# WORK REQUEST:
The complete set of records below must be repeated precisely as given.

:::::

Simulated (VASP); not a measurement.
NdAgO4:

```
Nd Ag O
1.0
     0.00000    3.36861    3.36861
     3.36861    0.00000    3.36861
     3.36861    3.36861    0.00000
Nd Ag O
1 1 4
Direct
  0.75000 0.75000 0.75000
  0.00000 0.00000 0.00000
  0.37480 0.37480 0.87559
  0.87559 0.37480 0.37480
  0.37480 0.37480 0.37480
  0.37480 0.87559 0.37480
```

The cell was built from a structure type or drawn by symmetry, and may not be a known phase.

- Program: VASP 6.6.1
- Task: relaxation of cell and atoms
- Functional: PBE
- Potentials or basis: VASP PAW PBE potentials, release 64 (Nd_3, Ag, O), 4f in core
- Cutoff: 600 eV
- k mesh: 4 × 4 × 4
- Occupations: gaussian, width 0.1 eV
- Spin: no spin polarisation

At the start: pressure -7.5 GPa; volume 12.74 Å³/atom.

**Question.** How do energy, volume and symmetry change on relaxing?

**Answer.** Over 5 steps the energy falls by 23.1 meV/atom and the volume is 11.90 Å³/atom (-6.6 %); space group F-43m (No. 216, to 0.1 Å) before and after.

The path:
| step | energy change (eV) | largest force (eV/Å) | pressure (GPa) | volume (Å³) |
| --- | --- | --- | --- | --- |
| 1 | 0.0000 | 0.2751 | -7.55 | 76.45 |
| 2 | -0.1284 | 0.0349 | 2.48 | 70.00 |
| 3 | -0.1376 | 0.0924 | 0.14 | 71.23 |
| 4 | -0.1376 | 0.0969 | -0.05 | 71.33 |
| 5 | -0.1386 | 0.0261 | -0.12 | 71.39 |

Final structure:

:::::

# PROBLEM SOLUTION:
Simulated (VASP); not a measurement.
NdAgO4:

```
Nd Ag O
1.0
     0.00000    3.36861    3.36861
     3.36861    0.00000    3.36861
     3.36861    3.36861    0.00000
Nd Ag O
1 1 4
Direct
  0.75000 0.75000 0.75000
  0.00000 0.00000 0.00000
  0.37480 0.37480 0.87559
  0.87559 0.37480 0.37480
  0.37480 0.37480 0.37480
  0.37480 0.87559 0.37480
```

The cell was built from a structure type or drawn by symmetry, and may not be a known phase.

- Program: VASP 6.6.1
- Task: relaxation of cell and atoms
- Functional: PBE
- Potentials or basis: VASP PAW PBE potentials, release 64 (Nd_3, Ag, O), 4f in core
- Cutoff: 600 eV
- k mesh: 4 × 4 × 4
- Occupations: gaussian, width 0.1 eV
- Spin: no spin polarisation

At the start: pressure -7.5 GPa; volume 12.74 Å³/atom.

**Question.** How do energy, volume and symmetry change on relaxing?

**Answer.** Over 5 steps the energy falls by 23.1 meV/atom and the volume is 11.90 Å³/atom (-6.6 %); space group F-43m (No. 216, to 0.1 Å) before and after.

The path:
| step | energy change (eV) | largest force (eV/Å) | pressure (GPa) | volume (Å³) |
| --- | --- | --- | --- | --- |
| 1 | 0.0000 | 0.2751 | -7.55 | 76.45 |
| 2 | -0.1284 | 0.0349 | 2.48 | 70.00 |
| 3 | -0.1376 | 0.0924 | 0.14 | 71.23 |
| 4 | -0.1376 | 0.0969 | -0.05 | 71.33 |
| 5 | -0.1386 | 0.0261 | -0.12 | 71.39 |

Final structure:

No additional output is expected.